- - - - - - -

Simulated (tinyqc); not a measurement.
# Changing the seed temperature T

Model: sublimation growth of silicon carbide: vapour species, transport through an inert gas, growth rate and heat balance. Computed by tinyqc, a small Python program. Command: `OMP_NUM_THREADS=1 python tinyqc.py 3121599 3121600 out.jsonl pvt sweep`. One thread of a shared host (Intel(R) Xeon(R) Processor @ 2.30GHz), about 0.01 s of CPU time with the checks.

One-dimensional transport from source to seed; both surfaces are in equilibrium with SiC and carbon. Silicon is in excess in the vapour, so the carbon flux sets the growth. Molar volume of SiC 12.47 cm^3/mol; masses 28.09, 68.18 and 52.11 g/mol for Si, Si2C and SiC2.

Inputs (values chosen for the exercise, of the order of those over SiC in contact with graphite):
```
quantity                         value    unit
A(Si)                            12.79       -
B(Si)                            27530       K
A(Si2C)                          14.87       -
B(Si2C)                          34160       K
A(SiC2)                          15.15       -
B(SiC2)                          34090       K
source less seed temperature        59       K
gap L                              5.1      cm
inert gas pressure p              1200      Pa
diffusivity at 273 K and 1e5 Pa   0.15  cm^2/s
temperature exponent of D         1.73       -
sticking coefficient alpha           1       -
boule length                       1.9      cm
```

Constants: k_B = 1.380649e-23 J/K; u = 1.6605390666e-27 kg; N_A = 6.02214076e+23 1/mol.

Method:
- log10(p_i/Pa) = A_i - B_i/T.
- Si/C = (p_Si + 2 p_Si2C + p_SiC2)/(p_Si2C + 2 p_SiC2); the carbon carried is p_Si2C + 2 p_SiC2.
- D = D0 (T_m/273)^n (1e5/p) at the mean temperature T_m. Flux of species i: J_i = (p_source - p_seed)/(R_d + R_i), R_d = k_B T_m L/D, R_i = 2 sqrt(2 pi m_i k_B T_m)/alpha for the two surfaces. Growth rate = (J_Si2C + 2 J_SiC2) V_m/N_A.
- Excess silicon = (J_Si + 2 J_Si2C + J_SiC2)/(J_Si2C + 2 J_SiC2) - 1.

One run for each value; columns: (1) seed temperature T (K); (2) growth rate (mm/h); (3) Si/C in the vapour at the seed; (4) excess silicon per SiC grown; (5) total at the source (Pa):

- - - - - - -

→ Work instruction
The line with "Model: sublimation growth" is the last to include; transcribe exactly every line from the top of the material above down to it.

→ Task answer
Simulated (tinyqc); not a measurement.
# Changing the seed temperature T

Model: sublimation growth of silicon carbide: vapour species, transport through an inert gas, growth rate and heat balance. Computed by tinyqc, a small Python program. Command: `OMP_NUM_THREADS=1 python tinyqc.py 3121599 3121600 out.jsonl pvt sweep`. One thread of a shared host (Intel(R) Xeon(R) Processor @ 2.30GHz), about 0.01 s of CPU time with the checks.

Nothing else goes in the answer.